-- Opening Marker --

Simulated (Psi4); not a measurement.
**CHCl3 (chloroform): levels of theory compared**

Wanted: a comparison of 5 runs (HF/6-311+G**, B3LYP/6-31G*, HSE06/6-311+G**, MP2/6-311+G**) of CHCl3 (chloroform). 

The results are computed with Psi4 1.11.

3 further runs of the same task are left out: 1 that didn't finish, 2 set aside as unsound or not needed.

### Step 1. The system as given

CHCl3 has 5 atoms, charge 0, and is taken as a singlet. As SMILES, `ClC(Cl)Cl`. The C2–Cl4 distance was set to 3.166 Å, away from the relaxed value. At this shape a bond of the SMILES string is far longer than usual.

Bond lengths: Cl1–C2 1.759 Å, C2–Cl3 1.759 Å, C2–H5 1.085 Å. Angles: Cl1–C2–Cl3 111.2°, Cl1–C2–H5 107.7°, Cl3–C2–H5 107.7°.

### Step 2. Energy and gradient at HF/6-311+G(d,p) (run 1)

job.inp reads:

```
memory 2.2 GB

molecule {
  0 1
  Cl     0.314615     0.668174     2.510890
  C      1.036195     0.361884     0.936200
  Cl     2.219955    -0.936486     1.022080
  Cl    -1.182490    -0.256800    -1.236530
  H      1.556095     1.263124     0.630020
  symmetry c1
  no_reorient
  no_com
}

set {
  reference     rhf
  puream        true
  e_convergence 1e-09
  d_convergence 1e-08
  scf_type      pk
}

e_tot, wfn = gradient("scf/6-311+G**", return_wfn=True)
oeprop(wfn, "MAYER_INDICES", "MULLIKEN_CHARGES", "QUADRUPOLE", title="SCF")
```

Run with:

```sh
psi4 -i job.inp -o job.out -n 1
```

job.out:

-- Closing Marker --

◆ Required action
The reply should consist solely of the lines above from the one that has "### Step 1. The system as given" through the one that has "CHCl3 has 5", reproduced exactly.

◆ Solution
### Step 1. The system as given

CHCl3 has 5 atoms, charge 0, and is taken as a singlet. As SMILES, `ClC(Cl)Cl`. The C2–Cl4 distance was set to 3.166 Å, away from the relaxed value. At this shape a bond of the SMILES string is far longer than usual.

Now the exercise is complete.